*Work request:* Your answer should be the records, restated word for word.

[Given entries — start]
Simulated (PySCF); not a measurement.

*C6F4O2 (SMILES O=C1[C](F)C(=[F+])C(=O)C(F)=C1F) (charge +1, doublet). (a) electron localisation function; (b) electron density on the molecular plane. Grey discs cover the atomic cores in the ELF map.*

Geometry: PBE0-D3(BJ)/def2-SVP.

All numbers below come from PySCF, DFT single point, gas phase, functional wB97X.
[Given entries — finish]

*Problem solution:*
Simulated (PySCF); not a measurement.

*C6F4O2 (SMILES O=C1[C](F)C(=[F+])C(=O)C(F)=C1F) (charge +1, doublet). (a) electron localisation function; (b) electron density on the molecular plane. Grey discs cover the atomic cores in the ELF map.*

Geometry: PBE0-D3(BJ)/def2-SVP.

All numbers below come from PySCF, DFT single point, gas phase, functional wB97X.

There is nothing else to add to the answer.